_ENTRIES SUPPLIED_:
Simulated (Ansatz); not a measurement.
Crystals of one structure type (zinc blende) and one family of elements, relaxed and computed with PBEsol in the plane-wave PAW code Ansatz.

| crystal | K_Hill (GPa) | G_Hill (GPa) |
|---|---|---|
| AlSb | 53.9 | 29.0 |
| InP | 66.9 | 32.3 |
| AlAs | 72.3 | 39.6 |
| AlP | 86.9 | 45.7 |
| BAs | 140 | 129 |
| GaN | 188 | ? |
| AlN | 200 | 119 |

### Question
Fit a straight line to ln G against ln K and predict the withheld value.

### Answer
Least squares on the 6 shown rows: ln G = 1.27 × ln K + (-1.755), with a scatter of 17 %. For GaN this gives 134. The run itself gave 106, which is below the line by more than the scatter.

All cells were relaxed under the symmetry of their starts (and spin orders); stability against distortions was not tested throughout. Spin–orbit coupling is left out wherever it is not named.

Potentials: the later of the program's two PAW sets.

_BRIEF_: Reproduce the records above exactly, from the first line to the line that holds "All cells were", inclusive, and omit everything after it.

_EXERCISE ANSWER_:
Simulated (Ansatz); not a measurement.
Crystals of one structure type (zinc blende) and one family of elements, relaxed and computed with PBEsol in the plane-wave PAW code Ansatz.

| crystal | K_Hill (GPa) | G_Hill (GPa) |
|---|---|---|
| AlSb | 53.9 | 29.0 |
| InP | 66.9 | 32.3 |
| AlAs | 72.3 | 39.6 |
| AlP | 86.9 | 45.7 |
| BAs | 140 | 129 |
| GaN | 188 | ? |
| AlN | 200 | 119 |

### Question
Fit a straight line to ln G against ln K and predict the withheld value.

### Answer
Least squares on the 6 shown rows: ln G = 1.27 × ln K + (-1.755), with a scatter of 17 %. For GaN this gives 134. The run itself gave 106, which is below the line by more than the scatter.

All cells were relaxed under the symmetry of their starts (and spin orders); stability against distortions was not tested throughout. Spin–orbit coupling is left out wherever it is not named.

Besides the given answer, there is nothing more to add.